**Supplied entries:**
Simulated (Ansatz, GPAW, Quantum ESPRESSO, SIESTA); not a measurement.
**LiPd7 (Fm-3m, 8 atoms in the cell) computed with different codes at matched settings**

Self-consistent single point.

**Required action:** Here you need to write out the listing above exactly, from its first line to its last.

**Worked solution:**
Simulated (Ansatz, GPAW, Quantum ESPRESSO, SIESTA); not a measurement.
**LiPd7 (Fm-3m, 8 atoms in the cell) computed with different codes at matched settings**

Self-consistent single point.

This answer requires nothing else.